## Task item
Could you write out the opening lines of the data, word for word, stopping after the line that contains "Aim: the near-edge"?

[Source data Boundary: Start]
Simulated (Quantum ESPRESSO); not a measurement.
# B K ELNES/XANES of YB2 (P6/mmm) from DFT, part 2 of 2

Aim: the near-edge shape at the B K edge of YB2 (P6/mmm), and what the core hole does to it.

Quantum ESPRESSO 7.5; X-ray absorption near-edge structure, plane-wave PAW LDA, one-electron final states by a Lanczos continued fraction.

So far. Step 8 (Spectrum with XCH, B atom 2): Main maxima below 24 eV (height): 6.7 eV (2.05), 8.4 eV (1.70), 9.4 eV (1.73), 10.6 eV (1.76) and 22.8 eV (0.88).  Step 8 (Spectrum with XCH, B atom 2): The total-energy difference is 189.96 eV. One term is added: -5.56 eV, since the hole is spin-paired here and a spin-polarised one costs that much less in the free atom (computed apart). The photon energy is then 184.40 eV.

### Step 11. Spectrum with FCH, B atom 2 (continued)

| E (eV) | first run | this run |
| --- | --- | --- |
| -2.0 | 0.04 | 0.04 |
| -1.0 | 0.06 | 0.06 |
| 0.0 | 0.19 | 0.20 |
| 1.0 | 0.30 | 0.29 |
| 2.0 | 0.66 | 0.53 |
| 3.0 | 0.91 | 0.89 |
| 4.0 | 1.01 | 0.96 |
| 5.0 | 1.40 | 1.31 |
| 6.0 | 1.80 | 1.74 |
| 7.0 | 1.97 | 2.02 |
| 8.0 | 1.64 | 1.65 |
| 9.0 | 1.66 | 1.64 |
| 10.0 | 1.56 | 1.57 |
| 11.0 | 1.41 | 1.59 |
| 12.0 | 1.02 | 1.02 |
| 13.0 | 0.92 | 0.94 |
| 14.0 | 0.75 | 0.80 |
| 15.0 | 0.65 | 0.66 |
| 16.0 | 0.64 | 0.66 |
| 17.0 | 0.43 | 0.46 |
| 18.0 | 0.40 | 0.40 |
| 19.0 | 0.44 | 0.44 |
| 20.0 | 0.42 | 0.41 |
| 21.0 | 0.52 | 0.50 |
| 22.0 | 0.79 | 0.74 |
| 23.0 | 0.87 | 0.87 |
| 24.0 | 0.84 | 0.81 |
[Source data Boundary: End]

## Task solution
Simulated (Quantum ESPRESSO); not a measurement.
# B K ELNES/XANES of YB2 (P6/mmm) from DFT, part 2 of 2

Aim: the near-edge shape at the B K edge of YB2 (P6/mmm), and what the core hole does to it.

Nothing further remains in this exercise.